┄┄┄┄┄┄┄┄┄┄
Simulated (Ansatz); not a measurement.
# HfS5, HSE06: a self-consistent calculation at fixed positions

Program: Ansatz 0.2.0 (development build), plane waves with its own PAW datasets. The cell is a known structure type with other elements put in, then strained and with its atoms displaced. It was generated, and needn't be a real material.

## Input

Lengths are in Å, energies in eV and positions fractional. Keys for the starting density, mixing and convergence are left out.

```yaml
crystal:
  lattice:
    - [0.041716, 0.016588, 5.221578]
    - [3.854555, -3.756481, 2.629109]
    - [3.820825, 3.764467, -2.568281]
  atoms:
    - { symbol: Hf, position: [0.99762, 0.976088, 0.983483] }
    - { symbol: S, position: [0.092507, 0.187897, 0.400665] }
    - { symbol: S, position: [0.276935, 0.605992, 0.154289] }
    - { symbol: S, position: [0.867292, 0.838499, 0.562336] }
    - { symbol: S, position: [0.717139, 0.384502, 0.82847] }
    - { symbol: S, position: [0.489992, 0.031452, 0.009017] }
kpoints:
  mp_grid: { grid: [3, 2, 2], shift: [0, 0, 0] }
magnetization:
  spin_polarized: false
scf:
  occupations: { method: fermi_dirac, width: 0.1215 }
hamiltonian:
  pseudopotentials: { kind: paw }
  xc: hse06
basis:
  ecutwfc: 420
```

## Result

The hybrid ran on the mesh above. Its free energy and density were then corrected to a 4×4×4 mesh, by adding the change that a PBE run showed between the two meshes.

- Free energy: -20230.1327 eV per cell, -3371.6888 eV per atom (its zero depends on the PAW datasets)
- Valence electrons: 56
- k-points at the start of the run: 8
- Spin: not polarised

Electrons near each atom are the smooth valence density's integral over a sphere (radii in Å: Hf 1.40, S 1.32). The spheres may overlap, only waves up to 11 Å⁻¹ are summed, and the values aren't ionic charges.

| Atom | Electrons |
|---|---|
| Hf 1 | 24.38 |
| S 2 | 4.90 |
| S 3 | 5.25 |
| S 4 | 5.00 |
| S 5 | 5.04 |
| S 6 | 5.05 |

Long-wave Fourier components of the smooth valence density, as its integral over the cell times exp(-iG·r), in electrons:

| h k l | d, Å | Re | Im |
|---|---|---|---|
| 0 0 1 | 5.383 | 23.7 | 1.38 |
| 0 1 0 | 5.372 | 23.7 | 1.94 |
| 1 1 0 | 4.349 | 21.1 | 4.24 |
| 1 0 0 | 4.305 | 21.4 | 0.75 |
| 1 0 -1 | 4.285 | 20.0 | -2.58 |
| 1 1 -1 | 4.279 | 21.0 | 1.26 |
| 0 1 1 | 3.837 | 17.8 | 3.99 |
┄┄┄┄┄┄┄┄┄┄

* REQUIRED ACTION
Restate word for word the lines in the material above from the one with "Å | Re | Im |" to the one with "21.0 | 1.26 |"; both of those lines count, and nothing else does.

* WRITTEN REPLY
| h k l | d, Å | Re | Im |
|---|---|---|---|
| 0 0 1 | 5.383 | 23.7 | 1.38 |
| 0 1 0 | 5.372 | 23.7 | 1.94 |
| 1 1 0 | 4.349 | 21.1 | 4.24 |
| 1 0 0 | 4.305 | 21.4 | 0.75 |
| 1 0 -1 | 4.285 | 20.0 | -2.58 |
| 1 1 -1 | 4.279 | 21.0 | 1.26 |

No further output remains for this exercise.